= WORK ORDER =
Lines from the start of the data through the line containing "Question: What do" must be given again exactly. Leave the others out.

= SOURCE MATERIAL =
————

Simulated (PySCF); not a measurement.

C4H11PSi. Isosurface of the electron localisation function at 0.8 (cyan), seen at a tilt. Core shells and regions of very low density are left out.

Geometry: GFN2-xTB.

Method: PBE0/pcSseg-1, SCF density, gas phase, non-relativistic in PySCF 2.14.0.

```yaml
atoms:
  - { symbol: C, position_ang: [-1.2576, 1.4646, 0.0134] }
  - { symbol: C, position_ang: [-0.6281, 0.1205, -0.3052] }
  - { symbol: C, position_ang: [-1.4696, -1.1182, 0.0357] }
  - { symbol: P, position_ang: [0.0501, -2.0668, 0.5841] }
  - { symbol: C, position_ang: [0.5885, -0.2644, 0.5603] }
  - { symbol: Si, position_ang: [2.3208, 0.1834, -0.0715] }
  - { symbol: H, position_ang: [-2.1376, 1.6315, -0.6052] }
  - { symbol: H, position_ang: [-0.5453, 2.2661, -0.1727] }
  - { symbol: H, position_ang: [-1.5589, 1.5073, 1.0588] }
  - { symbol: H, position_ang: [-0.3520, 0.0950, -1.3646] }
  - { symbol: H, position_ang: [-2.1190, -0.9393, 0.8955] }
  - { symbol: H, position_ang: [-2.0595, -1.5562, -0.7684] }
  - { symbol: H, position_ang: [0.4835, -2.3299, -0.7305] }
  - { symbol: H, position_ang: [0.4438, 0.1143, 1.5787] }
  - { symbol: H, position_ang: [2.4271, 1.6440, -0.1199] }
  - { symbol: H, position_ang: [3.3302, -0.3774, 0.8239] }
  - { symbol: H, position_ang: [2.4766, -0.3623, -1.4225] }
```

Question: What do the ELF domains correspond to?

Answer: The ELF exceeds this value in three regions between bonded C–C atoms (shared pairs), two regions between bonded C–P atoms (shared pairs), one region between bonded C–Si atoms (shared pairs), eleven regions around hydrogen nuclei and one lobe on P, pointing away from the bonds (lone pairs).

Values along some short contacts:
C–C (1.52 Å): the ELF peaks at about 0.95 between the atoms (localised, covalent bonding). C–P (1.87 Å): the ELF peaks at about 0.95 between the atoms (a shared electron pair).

————

= RESULT =
Simulated (PySCF); not a measurement.

C4H11PSi. Isosurface of the electron localisation function at 0.8 (cyan), seen at a tilt. Core shells and regions of very low density are left out.

Geometry: GFN2-xTB.

Method: PBE0/pcSseg-1, SCF density, gas phase, non-relativistic in PySCF 2.14.0.

```yaml
atoms:
  - { symbol: C, position_ang: [-1.2576, 1.4646, 0.0134] }
  - { symbol: C, position_ang: [-0.6281, 0.1205, -0.3052] }
  - { symbol: C, position_ang: [-1.4696, -1.1182, 0.0357] }
  - { symbol: P, position_ang: [0.0501, -2.0668, 0.5841] }
  - { symbol: C, position_ang: [0.5885, -0.2644, 0.5603] }
  - { symbol: Si, position_ang: [2.3208, 0.1834, -0.0715] }
  - { symbol: H, position_ang: [-2.1376, 1.6315, -0.6052] }
  - { symbol: H, position_ang: [-0.5453, 2.2661, -0.1727] }
  - { symbol: H, position_ang: [-1.5589, 1.5073, 1.0588] }
  - { symbol: H, position_ang: [-0.3520, 0.0950, -1.3646] }
  - { symbol: H, position_ang: [-2.1190, -0.9393, 0.8955] }
  - { symbol: H, position_ang: [-2.0595, -1.5562, -0.7684] }
  - { symbol: H, position_ang: [0.4835, -2.3299, -0.7305] }
  - { symbol: H, position_ang: [0.4438, 0.1143, 1.5787] }
  - { symbol: H, position_ang: [2.4271, 1.6440, -0.1199] }
  - { symbol: H, position_ang: [3.3302, -0.3774, 0.8239] }
  - { symbol: H, position_ang: [2.4766, -0.3623, -1.4225] }
```

Question: What do the ELF domains correspond to?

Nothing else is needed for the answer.